* [EXERCISE]: Every word of every entry must be retyped exactly.

--- DATA SUPPLIED Enclosed Below ---

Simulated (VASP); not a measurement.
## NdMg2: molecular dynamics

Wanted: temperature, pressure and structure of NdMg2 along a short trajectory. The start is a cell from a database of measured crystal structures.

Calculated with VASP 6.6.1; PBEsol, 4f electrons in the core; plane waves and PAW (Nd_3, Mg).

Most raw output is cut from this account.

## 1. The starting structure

--- End of Enclosed DATA SUPPLIED ---

* [TASK RESULT]:
Simulated (VASP); not a measurement.
## NdMg2: molecular dynamics

Wanted: temperature, pressure and structure of NdMg2 along a short trajectory. The start is a cell from a database of measured crystal structures.

Calculated with VASP 6.6.1; PBEsol, 4f electrons in the core; plane waves and PAW (Nd_3, Mg).

Most raw output is cut from this account.

## 1. The starting structure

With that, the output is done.